Action item:
Only the lines below from the one containing "The first line" to the one containing "Hardware: 1 CPU thread, shared host." should be repeated, both included and unchanged.

Entries supplied:
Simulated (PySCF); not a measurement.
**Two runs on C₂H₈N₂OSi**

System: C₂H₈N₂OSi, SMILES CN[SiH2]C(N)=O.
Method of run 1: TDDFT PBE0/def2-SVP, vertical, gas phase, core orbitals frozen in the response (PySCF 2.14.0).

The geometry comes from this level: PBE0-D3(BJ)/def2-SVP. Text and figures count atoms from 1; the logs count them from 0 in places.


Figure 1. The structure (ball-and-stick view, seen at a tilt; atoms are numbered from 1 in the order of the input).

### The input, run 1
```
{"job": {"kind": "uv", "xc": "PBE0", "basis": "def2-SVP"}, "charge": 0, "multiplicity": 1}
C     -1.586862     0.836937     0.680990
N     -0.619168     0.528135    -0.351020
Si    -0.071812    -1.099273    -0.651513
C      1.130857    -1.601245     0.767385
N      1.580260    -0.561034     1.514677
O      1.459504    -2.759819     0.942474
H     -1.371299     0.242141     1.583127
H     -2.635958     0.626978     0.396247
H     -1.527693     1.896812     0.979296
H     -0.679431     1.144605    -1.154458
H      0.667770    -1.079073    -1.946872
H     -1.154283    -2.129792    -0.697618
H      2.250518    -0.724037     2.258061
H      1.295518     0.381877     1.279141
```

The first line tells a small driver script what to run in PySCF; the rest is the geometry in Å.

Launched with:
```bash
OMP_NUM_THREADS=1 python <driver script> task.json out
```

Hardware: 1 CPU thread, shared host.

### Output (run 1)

Reply:
The first line tells a small driver script what to run in PySCF; the rest is the geometry in Å.

Launched with:
```bash
OMP_NUM_THREADS=1 python <driver script> task.json out
```

Hardware: 1 CPU thread, shared host.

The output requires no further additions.